» Work instruction
Every line in the data below from the one containing "What is the" down to the one containing "## (1) The system as given", both included, must be retyped exactly; no other line is to appear.

» Material supplied
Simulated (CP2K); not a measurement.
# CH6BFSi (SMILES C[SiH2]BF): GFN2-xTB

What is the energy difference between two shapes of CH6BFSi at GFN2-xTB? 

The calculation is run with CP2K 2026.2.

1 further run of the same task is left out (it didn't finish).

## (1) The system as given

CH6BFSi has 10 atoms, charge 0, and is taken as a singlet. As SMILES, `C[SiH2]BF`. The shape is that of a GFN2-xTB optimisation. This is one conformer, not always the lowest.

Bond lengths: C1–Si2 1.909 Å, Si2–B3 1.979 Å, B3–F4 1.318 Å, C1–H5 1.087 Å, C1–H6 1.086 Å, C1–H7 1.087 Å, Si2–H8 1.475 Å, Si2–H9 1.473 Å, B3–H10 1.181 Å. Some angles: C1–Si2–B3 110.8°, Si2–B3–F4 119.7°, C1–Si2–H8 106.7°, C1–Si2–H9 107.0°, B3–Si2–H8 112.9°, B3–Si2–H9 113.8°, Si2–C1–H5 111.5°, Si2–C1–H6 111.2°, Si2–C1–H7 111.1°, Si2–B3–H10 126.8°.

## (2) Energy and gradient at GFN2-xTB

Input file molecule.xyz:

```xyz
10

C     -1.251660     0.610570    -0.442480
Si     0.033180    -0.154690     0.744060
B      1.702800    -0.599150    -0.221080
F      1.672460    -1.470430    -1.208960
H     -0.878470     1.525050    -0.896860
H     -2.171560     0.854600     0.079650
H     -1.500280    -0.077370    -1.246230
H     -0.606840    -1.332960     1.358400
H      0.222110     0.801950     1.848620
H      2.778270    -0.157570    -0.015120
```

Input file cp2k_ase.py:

» Answer box
What is the energy difference between two shapes of CH6BFSi at GFN2-xTB? 

The calculation is run with CP2K 2026.2.

1 further run of the same task is left out (it didn't finish).

## (1) The system as given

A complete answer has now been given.